Material supplied:
[Start of section]

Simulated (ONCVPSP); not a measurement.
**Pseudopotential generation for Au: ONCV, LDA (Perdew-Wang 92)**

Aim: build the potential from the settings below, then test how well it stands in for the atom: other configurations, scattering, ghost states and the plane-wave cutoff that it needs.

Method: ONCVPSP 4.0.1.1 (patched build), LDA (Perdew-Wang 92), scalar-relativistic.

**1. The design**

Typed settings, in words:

[End of section]

The whole of the material above is to be restated exactly.

Exercise solution:
Simulated (ONCVPSP); not a measurement.
**Pseudopotential generation for Au: ONCV, LDA (Perdew-Wang 92)**

Aim: build the potential from the settings below, then test how well it stands in for the atom: other configurations, scattering, ghost states and the plane-wave cutoff that it needs.

Method: ONCVPSP 4.0.1.1 (patched build), LDA (Perdew-Wang 92), scalar-relativistic.

**1. The design**

Typed settings, in words:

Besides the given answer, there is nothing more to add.